**Dataset excerpts:**
○ ○ ○ ○ ○

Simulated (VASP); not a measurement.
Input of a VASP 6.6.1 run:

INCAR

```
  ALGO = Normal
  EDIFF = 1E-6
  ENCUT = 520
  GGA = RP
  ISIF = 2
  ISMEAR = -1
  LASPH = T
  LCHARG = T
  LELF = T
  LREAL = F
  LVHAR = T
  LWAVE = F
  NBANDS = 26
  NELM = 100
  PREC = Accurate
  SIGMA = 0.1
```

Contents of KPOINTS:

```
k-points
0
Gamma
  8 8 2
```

○ ○ ○ ○ ○

**Brief:**
Return every line above exactly.

**Task result:**
Simulated (VASP); not a measurement.
Input of a VASP 6.6.1 run:

INCAR

```
  ALGO = Normal
  EDIFF = 1E-6
  ENCUT = 520
  GGA = RP
  ISIF = 2
  ISMEAR = -1
  LASPH = T
  LCHARG = T
  LELF = T
  LREAL = F
  LVHAR = T
  LWAVE = F
  NBANDS = 26
  NELM = 100
  PREC = Accurate
  SIGMA = 0.1
```

Contents of KPOINTS:

```
k-points
0
Gamma
  8 8 2
```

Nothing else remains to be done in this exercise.